Work instruction: The entries need to be copied exactly.

=== Section Start ===

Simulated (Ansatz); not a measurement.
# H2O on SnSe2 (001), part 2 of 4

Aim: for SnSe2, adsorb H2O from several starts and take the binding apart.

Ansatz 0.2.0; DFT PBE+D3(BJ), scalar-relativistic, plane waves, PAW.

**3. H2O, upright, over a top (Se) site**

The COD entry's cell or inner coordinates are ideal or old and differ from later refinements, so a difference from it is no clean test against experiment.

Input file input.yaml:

=== Section End ===

Answer section:
Simulated (Ansatz); not a measurement.
# H2O on SnSe2 (001), part 2 of 4

Aim: for SnSe2, adsorb H2O from several starts and take the binding apart.

Ansatz 0.2.0; DFT PBE+D3(BJ), scalar-relativistic, plane waves, PAW.

**3. H2O, upright, over a top (Se) site**

The COD entry's cell or inner coordinates are ideal or old and differ from later refinements, so a difference from it is no clean test against experiment.

Input file input.yaml:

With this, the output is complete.